● Entries shown
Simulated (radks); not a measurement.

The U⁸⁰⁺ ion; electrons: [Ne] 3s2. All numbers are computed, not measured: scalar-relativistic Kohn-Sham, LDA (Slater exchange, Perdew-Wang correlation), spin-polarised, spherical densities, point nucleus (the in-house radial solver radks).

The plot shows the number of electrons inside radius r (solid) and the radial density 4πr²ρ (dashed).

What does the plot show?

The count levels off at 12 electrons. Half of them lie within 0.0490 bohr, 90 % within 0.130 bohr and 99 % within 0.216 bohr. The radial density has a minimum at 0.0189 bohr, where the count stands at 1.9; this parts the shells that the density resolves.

● Action item
From the top of the material above, print every line exactly, ending with the line that holds "The U⁸⁰⁺ ion;".

● Answer box
Simulated (radks); not a measurement.

The U⁸⁰⁺ ion; electrons: [Ne] 3s2. All numbers are computed, not measured: scalar-relativistic Kohn-Sham, LDA (Slater exchange, Perdew-Wang correlation), spin-polarised, spherical densities, point nucleus (the in-house radial solver radks).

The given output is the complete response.